── Extracted material ──
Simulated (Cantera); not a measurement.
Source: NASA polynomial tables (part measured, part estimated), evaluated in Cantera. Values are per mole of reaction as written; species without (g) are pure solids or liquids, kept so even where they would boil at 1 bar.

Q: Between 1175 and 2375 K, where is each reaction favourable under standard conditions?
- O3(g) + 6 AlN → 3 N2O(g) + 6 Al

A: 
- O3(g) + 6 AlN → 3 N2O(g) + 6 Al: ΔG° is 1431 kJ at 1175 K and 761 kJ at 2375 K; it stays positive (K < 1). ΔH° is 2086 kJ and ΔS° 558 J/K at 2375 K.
───

# [Action item]
Could you output every entry above exactly as it stands?

# [Exercise answer]
Simulated (Cantera); not a measurement.
Source: NASA polynomial tables (part measured, part estimated), evaluated in Cantera. Values are per mole of reaction as written; species without (g) are pure solids or liquids, kept so even where they would boil at 1 bar.

Q: Between 1175 and 2375 K, where is each reaction favourable under standard conditions?
- O3(g) + 6 AlN → 3 N2O(g) + 6 Al

A: 
- O3(g) + 6 AlN → 3 N2O(g) + 6 Al: ΔG° is 1431 kJ at 1175 K and 761 kJ at 2375 K; it stays positive (K < 1). ΔH° is 2086 kJ and ΔS° 558 J/K at 2375 K.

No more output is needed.